Start of GIVEN INFORMATION
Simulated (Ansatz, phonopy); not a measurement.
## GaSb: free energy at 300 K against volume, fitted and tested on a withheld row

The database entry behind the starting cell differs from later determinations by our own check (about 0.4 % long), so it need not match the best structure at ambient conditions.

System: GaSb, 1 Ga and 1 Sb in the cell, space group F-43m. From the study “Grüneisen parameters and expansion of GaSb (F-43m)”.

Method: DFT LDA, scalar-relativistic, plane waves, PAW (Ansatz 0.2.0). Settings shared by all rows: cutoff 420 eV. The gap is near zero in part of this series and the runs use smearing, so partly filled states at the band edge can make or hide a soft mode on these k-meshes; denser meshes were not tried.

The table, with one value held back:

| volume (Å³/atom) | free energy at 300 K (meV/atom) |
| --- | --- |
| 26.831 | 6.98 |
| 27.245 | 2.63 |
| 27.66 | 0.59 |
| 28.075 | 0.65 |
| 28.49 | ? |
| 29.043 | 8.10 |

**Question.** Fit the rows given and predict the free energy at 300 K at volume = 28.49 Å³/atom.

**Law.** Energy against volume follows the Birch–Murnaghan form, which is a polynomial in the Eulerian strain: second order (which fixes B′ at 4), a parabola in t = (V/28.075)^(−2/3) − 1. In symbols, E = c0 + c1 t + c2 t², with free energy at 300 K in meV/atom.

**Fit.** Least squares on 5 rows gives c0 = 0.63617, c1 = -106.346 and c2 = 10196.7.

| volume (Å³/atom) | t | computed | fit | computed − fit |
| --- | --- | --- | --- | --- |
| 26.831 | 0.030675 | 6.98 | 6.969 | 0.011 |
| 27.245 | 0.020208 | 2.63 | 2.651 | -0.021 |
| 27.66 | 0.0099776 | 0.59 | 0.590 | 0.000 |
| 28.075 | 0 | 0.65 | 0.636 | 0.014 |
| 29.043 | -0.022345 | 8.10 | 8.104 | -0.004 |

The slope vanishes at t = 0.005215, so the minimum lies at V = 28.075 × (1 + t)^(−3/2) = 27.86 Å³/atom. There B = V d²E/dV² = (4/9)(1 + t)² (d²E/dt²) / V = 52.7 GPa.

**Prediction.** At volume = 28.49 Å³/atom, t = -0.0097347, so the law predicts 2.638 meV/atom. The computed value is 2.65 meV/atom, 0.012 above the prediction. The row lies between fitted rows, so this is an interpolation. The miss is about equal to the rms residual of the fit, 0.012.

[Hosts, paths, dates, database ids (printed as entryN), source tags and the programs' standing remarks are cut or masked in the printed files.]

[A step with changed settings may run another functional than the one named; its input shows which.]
End of GIVEN INFORMATION

### ASSIGNMENT
From the records above, print only the lines between the one holding "29.043 | 8.10 |" and the one holding "0.636 | 0.014 |", inclusive, exactly as they stand.

### EXPECTED ANSWER
| 29.043 | 8.10 |

**Question.** Fit the rows given and predict the free energy at 300 K at volume = 28.49 Å³/atom.

**Law.** Energy against volume follows the Birch–Murnaghan form, which is a polynomial in the Eulerian strain: second order (which fixes B′ at 4), a parabola in t = (V/28.075)^(−2/3) − 1. In symbols, E = c0 + c1 t + c2 t², with free energy at 300 K in meV/atom.

**Fit.** Least squares on 5 rows gives c0 = 0.63617, c1 = -106.346 and c2 = 10196.7.

| volume (Å³/atom) | t | computed | fit | computed − fit |
| --- | --- | --- | --- | --- |
| 26.831 | 0.030675 | 6.98 | 6.969 | 0.011 |
| 27.245 | 0.020208 | 2.63 | 2.651 | -0.021 |
| 27.66 | 0.0099776 | 0.59 | 0.590 | 0.000 |
| 28.075 | 0 | 0.65 | 0.636 | 0.014 |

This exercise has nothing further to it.